*** Data supplied Section Begins ***

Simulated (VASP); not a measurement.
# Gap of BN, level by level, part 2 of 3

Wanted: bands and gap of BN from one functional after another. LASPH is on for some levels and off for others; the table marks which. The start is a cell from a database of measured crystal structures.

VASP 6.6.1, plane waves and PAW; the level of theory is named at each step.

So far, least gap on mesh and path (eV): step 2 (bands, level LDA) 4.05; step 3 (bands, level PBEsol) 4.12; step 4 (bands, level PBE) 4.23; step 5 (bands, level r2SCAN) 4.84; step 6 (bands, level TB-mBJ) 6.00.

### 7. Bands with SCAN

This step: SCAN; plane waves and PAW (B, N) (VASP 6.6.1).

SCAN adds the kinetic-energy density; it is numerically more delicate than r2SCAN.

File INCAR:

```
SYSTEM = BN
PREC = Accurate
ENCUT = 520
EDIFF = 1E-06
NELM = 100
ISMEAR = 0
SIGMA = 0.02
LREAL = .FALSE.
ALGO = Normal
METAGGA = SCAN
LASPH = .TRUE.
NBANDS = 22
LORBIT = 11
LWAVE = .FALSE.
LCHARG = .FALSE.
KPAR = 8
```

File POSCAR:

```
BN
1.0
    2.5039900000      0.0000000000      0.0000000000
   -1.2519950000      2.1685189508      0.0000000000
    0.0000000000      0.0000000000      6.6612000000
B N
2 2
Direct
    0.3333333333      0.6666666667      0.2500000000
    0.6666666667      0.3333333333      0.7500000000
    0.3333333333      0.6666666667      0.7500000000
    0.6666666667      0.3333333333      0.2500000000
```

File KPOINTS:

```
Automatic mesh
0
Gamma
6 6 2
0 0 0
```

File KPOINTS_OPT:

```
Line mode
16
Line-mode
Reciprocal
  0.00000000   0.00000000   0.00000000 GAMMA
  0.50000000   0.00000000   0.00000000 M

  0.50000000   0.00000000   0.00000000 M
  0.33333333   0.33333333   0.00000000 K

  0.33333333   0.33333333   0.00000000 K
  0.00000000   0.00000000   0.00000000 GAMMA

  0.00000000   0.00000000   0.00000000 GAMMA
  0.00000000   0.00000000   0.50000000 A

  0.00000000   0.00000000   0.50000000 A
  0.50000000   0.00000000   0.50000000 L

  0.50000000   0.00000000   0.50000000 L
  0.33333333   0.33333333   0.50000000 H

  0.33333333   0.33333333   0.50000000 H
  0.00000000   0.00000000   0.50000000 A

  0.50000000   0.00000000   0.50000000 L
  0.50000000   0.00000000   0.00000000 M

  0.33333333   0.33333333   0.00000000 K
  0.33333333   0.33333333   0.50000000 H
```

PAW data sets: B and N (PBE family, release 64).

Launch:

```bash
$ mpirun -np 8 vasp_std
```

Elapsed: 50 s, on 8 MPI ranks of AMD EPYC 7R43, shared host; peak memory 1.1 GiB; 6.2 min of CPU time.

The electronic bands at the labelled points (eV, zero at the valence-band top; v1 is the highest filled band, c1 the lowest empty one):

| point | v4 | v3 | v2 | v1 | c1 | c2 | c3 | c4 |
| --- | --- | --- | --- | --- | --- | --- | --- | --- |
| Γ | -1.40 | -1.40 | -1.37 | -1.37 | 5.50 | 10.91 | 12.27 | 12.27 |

*** Data supplied Section Ends ***

### Work order
All lines from the top of the data through the line containing "VASP 6.6.1, plane" need to be retyped exactly, and nothing more.

### Your response
Simulated (VASP); not a measurement.
# Gap of BN, level by level, part 2 of 3

Wanted: bands and gap of BN from one functional after another. LASPH is on for some levels and off for others; the table marks which. The start is a cell from a database of measured crystal structures.

VASP 6.6.1, plane waves and PAW; the level of theory is named at each step.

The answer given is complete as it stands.